-- Data listing --
________
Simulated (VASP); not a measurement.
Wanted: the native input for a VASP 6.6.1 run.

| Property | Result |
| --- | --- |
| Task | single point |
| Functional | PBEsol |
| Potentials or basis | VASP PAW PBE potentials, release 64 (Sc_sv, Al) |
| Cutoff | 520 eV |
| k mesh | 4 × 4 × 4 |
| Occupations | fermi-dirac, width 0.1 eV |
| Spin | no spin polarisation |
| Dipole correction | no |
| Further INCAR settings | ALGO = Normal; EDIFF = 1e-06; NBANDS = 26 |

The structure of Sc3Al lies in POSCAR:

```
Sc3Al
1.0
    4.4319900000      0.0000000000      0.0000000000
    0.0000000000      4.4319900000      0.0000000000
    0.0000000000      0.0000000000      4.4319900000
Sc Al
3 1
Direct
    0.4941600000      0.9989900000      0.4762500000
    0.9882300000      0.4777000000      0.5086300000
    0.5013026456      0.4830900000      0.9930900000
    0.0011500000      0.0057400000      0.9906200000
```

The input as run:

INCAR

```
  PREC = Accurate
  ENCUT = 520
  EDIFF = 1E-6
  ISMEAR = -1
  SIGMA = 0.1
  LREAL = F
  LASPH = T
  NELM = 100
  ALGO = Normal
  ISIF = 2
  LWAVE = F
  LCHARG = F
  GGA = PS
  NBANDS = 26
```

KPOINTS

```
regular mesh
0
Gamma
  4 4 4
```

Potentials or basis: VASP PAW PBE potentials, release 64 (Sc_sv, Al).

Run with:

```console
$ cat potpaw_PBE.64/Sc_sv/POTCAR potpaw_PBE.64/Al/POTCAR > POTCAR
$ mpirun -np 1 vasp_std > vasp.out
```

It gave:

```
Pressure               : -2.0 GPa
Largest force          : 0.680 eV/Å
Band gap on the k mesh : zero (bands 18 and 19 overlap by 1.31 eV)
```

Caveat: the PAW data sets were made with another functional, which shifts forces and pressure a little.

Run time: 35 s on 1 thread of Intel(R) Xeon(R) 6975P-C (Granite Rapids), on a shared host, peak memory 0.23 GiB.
________

Word for word, reproduce the listing above from its start up to and including the line that has "Cutoff | 520 eV |". Give only those lines.

-- Task response --
Simulated (VASP); not a measurement.
Wanted: the native input for a VASP 6.6.1 run.

| Property | Result |
| --- | --- |
| Task | single point |
| Functional | PBEsol |
| Potentials or basis | VASP PAW PBE potentials, release 64 (Sc_sv, Al) |
| Cutoff | 520 eV |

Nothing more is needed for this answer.